+ + + + + + +
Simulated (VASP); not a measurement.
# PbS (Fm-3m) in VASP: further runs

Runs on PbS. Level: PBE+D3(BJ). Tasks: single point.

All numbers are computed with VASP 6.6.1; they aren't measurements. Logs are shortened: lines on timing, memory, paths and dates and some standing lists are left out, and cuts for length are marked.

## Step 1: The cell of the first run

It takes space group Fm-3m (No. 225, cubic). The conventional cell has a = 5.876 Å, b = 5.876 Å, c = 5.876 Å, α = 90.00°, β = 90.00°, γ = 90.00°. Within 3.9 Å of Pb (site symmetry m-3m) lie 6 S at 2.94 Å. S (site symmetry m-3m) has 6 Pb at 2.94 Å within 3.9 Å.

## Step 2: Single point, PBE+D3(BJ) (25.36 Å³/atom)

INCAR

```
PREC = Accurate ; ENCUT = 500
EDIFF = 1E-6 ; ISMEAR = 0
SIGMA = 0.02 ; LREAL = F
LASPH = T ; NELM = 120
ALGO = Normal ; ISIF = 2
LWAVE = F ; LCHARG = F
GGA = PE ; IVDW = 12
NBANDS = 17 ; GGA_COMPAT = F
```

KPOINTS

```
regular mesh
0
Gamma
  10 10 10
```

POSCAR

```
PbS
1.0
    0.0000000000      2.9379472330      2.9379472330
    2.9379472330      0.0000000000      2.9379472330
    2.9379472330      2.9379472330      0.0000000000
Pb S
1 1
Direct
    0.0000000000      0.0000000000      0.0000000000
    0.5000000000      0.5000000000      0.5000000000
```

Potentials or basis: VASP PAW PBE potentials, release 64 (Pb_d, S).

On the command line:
+ + + + + + +

■ Brief: The material above needs to be copied out in full, exactly as given.

■ Written reply:
Simulated (VASP); not a measurement.
# PbS (Fm-3m) in VASP: further runs

Runs on PbS. Level: PBE+D3(BJ). Tasks: single point.

All numbers are computed with VASP 6.6.1; they aren't measurements. Logs are shortened: lines on timing, memory, paths and dates and some standing lists are left out, and cuts for length are marked.

## Step 1: The cell of the first run

It takes space group Fm-3m (No. 225, cubic). The conventional cell has a = 5.876 Å, b = 5.876 Å, c = 5.876 Å, α = 90.00°, β = 90.00°, γ = 90.00°. Within 3.9 Å of Pb (site symmetry m-3m) lie 6 S at 2.94 Å. S (site symmetry m-3m) has 6 Pb at 2.94 Å within 3.9 Å.

## Step 2: Single point, PBE+D3(BJ) (25.36 Å³/atom)

INCAR

```
PREC = Accurate ; ENCUT = 500
EDIFF = 1E-6 ; ISMEAR = 0
SIGMA = 0.02 ; LREAL = F
LASPH = T ; NELM = 120
ALGO = Normal ; ISIF = 2
LWAVE = F ; LCHARG = F
GGA = PE ; IVDW = 12
NBANDS = 17 ; GGA_COMPAT = F
```

KPOINTS

```
regular mesh
0
Gamma
  10 10 10
```

POSCAR

```
PbS
1.0
    0.0000000000      2.9379472330      2.9379472330
    2.9379472330      0.0000000000      2.9379472330
    2.9379472330      2.9379472330      0.0000000000
Pb S
1 1
Direct
    0.0000000000      0.0000000000      0.0000000000
    0.5000000000      0.5000000000      0.5000000000
```

Potentials or basis: VASP PAW PBE potentials, release 64 (Pb_d, S).

On the command line:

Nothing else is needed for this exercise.